• Material shown
····················

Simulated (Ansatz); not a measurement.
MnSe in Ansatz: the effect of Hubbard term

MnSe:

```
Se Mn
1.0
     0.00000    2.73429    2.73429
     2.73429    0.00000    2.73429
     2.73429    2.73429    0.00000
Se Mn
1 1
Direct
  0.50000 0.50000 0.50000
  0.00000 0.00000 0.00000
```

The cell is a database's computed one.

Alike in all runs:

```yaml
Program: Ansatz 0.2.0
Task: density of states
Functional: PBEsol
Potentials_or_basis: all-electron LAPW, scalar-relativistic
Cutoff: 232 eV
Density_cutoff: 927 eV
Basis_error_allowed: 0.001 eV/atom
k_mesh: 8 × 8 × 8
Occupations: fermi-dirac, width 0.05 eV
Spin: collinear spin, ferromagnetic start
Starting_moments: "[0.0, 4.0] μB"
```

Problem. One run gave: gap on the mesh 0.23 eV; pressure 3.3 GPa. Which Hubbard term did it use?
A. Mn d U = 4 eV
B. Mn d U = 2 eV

····················

Each line above needs to be returned exactly as it is.

• Result
Simulated (Ansatz); not a measurement.
MnSe in Ansatz: the effect of Hubbard term

MnSe:

```
Se Mn
1.0
     0.00000    2.73429    2.73429
     2.73429    0.00000    2.73429
     2.73429    2.73429    0.00000
Se Mn
1 1
Direct
  0.50000 0.50000 0.50000
  0.00000 0.00000 0.00000
```

The cell is a database's computed one.

Alike in all runs:

```yaml
Program: Ansatz 0.2.0
Task: density of states
Functional: PBEsol
Potentials_or_basis: all-electron LAPW, scalar-relativistic
Cutoff: 232 eV
Density_cutoff: 927 eV
Basis_error_allowed: 0.001 eV/atom
k_mesh: 8 × 8 × 8
Occupations: fermi-dirac, width 0.05 eV
Spin: collinear spin, ferromagnetic start
Starting_moments: "[0.0, 4.0] μB"
```

Problem. One run gave: gap on the mesh 0.23 eV; pressure 3.3 GPa. Which Hubbard term did it use?
A. Mn d U = 4 eV
B. Mn d U = 2 eV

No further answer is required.